What you give back should match the records word for word.

- **Data listing**:
/---

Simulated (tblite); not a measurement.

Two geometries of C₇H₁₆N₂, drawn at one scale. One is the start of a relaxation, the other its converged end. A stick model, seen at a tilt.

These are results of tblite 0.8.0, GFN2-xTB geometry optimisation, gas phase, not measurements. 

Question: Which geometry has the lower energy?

\---

- **Solution**:
Simulated (tblite); not a measurement.

Two geometries of C₇H₁₆N₂, drawn at one scale. One is the start of a relaxation, the other its converged end. A stick model, seen at a tilt.

These are results of tblite 0.8.0, GFN2-xTB geometry optimisation, gas phase, not measurements. 

Question: Which geometry has the lower energy?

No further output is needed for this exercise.